§ LISTED ENTRIES:
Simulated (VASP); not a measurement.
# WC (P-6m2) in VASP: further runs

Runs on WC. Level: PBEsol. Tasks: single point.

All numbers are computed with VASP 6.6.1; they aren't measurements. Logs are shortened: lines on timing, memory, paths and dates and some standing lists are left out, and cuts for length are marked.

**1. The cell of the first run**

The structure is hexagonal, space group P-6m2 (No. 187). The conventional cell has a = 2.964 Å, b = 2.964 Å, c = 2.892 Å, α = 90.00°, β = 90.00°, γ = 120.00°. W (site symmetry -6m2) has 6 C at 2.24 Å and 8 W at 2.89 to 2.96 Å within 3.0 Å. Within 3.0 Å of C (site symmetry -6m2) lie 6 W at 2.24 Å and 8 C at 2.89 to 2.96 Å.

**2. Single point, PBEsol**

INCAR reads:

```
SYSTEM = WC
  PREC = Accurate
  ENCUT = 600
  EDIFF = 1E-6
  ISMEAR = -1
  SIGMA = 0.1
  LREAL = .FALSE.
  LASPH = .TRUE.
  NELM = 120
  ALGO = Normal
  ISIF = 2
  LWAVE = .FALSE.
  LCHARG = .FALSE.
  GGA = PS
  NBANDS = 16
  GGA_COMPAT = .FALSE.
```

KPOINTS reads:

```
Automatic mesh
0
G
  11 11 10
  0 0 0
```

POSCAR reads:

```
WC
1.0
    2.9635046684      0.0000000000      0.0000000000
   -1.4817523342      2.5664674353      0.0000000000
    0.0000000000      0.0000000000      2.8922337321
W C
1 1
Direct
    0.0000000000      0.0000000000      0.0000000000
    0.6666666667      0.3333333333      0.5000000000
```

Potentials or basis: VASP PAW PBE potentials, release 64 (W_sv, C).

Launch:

§ WORK ORDER: All lines from the first line of the listing above through the line containing "the first run**" are to be retyped exactly. Leave out any other line.

§ EXERCISE ANSWER:
Simulated (VASP); not a measurement.
# WC (P-6m2) in VASP: further runs

Runs on WC. Level: PBEsol. Tasks: single point.

All numbers are computed with VASP 6.6.1; they aren't measurements. Logs are shortened: lines on timing, memory, paths and dates and some standing lists are left out, and cuts for length are marked.

**1. The cell of the first run**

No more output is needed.